[Brief]
All of the records shown below need to be copied with no differences.

[[ Excerpted records, beginning ]]

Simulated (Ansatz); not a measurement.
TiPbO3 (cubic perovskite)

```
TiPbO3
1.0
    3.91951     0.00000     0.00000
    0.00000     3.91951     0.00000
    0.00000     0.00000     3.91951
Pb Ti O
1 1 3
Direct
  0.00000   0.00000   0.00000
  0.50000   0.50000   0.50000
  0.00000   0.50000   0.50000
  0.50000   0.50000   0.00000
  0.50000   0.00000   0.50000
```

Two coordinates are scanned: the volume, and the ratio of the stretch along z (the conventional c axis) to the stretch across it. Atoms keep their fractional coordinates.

[[ Excerpted records, end ]]

[Written answer]
Simulated (Ansatz); not a measurement.
TiPbO3 (cubic perovskite)

```
TiPbO3
1.0
    3.91951     0.00000     0.00000
    0.00000     3.91951     0.00000
    0.00000     0.00000     3.91951
Pb Ti O
1 1 3
Direct
  0.00000   0.00000   0.00000
  0.50000   0.50000   0.50000
  0.00000   0.50000   0.50000
  0.50000   0.50000   0.00000
  0.50000   0.00000   0.50000
```

Two coordinates are scanned: the volume, and the ratio of the stretch along z (the conventional c axis) to the stretch across it. Atoms keep their fractional coordinates.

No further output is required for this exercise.